- - -

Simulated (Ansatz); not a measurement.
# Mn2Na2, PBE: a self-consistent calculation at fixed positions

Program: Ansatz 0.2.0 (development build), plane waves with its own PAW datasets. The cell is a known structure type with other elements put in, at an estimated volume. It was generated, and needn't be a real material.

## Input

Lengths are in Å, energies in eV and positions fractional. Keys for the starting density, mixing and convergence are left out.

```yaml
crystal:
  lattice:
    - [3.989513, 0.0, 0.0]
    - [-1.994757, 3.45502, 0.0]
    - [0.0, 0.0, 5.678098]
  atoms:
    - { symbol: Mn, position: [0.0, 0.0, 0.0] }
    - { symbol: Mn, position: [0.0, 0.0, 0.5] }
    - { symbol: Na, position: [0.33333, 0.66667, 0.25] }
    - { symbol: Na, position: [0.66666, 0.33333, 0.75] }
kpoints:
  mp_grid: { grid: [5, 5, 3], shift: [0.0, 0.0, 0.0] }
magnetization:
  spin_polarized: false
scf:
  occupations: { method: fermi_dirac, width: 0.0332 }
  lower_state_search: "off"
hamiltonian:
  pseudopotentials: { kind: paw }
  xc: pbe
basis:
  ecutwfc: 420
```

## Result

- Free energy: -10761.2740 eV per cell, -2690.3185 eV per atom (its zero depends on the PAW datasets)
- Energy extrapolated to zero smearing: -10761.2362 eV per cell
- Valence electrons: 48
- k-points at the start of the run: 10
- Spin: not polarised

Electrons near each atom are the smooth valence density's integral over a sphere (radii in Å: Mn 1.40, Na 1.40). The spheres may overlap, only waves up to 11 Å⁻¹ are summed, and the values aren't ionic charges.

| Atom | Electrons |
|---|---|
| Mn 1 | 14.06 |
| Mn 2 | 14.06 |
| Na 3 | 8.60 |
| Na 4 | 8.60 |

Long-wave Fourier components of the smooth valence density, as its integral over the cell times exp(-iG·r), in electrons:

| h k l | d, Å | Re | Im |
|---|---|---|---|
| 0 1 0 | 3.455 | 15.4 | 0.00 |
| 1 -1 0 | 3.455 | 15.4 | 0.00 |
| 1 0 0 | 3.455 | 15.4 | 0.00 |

- - -

* Task item: Set down the lines of the records exactly, from the first one through the line containing "- Energy extrapolated", and add nothing else.

* Task result:
Simulated (Ansatz); not a measurement.
# Mn2Na2, PBE: a self-consistent calculation at fixed positions

Program: Ansatz 0.2.0 (development build), plane waves with its own PAW datasets. The cell is a known structure type with other elements put in, at an estimated volume. It was generated, and needn't be a real material.

## Input

Lengths are in Å, energies in eV and positions fractional. Keys for the starting density, mixing and convergence are left out.

```yaml
crystal:
  lattice:
    - [3.989513, 0.0, 0.0]
    - [-1.994757, 3.45502, 0.0]
    - [0.0, 0.0, 5.678098]
  atoms:
    - { symbol: Mn, position: [0.0, 0.0, 0.0] }
    - { symbol: Mn, position: [0.0, 0.0, 0.5] }
    - { symbol: Na, position: [0.33333, 0.66667, 0.25] }
    - { symbol: Na, position: [0.66666, 0.33333, 0.75] }
kpoints:
  mp_grid: { grid: [5, 5, 3], shift: [0.0, 0.0, 0.0] }
magnetization:
  spin_polarized: false
scf:
  occupations: { method: fermi_dirac, width: 0.0332 }
  lower_state_search: "off"
hamiltonian:
  pseudopotentials: { kind: paw }
  xc: pbe
basis:
  ecutwfc: 420
```

## Result

- Free energy: -10761.2740 eV per cell, -2690.3185 eV per atom (its zero depends on the PAW datasets)
- Energy extrapolated to zero smearing: -10761.2362 eV per cell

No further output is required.